BRIEF =
Give back an exact copy of the lines in the records below, from the line that has "Atom | Electrons |" through the line that has "-3.41 | 0.00 |", and nothing besides.

========================================================================

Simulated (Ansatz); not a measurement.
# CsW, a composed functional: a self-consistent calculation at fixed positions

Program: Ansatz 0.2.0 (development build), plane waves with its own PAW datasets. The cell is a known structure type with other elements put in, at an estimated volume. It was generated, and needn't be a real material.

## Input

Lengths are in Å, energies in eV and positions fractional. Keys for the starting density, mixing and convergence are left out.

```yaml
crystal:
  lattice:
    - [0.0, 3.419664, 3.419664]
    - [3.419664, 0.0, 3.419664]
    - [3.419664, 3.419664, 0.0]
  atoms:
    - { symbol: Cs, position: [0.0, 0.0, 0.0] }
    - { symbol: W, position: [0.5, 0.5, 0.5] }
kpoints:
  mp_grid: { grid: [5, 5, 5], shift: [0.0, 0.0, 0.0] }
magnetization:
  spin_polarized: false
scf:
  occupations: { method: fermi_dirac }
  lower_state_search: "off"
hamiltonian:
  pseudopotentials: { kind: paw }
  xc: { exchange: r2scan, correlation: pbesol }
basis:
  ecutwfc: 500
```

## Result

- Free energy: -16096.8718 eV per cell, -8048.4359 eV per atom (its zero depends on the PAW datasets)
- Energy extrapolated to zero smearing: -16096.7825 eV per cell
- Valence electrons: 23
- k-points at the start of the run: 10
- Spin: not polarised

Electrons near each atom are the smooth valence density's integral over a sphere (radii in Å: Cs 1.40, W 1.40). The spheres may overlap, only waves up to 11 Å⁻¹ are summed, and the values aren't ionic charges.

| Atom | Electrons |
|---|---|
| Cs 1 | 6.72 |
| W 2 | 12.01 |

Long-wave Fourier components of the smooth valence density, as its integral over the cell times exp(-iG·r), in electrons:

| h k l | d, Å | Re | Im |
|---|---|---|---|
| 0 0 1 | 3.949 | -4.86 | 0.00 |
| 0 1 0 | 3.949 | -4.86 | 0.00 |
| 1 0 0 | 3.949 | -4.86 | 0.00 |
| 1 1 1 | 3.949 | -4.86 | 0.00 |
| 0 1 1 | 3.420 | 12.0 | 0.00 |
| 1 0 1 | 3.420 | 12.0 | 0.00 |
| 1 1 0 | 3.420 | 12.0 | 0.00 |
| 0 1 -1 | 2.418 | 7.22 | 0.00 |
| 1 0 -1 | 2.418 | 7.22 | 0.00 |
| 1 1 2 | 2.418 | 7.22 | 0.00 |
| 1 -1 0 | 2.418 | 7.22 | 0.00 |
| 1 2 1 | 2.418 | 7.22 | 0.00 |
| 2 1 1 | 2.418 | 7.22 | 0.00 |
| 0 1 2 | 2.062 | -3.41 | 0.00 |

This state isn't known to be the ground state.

========================================================================

REPLY =
| Atom | Electrons |
|---|---|
| Cs 1 | 6.72 |
| W 2 | 12.01 |

Long-wave Fourier components of the smooth valence density, as its integral over the cell times exp(-iG·r), in electrons:

| h k l | d, Å | Re | Im |
|---|---|---|---|
| 0 0 1 | 3.949 | -4.86 | 0.00 |
| 0 1 0 | 3.949 | -4.86 | 0.00 |
| 1 0 0 | 3.949 | -4.86 | 0.00 |
| 1 1 1 | 3.949 | -4.86 | 0.00 |
| 0 1 1 | 3.420 | 12.0 | 0.00 |
| 1 0 1 | 3.420 | 12.0 | 0.00 |
| 1 1 0 | 3.420 | 12.0 | 0.00 |
| 0 1 -1 | 2.418 | 7.22 | 0.00 |
| 1 0 -1 | 2.418 | 7.22 | 0.00 |
| 1 1 2 | 2.418 | 7.22 | 0.00 |
| 1 -1 0 | 2.418 | 7.22 | 0.00 |
| 1 2 1 | 2.418 | 7.22 | 0.00 |
| 2 1 1 | 2.418 | 7.22 | 0.00 |
| 0 1 2 | 2.062 | -3.41 | 0.00 |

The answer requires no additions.